Quote the material below exactly as written, from the first line to the line that holds "# Cr2Cl6Rb2, PBE", endpoints included.

Segment Start: Raw data
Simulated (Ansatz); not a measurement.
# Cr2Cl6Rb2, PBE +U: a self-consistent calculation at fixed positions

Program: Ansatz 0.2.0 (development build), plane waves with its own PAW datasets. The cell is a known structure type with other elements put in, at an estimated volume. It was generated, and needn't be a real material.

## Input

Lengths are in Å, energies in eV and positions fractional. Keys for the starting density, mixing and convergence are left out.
Segment End: Raw data

Problem solution:
Simulated (Ansatz); not a measurement.
# Cr2Cl6Rb2, PBE +U: a self-consistent calculation at fixed positions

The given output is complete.